• Exercise:
Write out every record in full, keeping each character exactly as it is.

• Supplied data:
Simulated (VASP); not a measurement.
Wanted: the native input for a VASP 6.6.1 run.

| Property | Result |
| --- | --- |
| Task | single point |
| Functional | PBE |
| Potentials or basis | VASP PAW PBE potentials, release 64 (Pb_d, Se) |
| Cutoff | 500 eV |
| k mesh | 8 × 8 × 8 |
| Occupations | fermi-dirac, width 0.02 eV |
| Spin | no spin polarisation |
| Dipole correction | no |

• Task result:
Simulated (VASP); not a measurement.
Wanted: the native input for a VASP 6.6.1 run.

| Property | Result |
| --- | --- |
| Task | single point |
| Functional | PBE |
| Potentials or basis | VASP PAW PBE potentials, release 64 (Pb_d, Se) |
| Cutoff | 500 eV |
| k mesh | 8 × 8 × 8 |
| Occupations | fermi-dirac, width 0.02 eV |
| Spin | no spin polarisation |
| Dipole correction | no |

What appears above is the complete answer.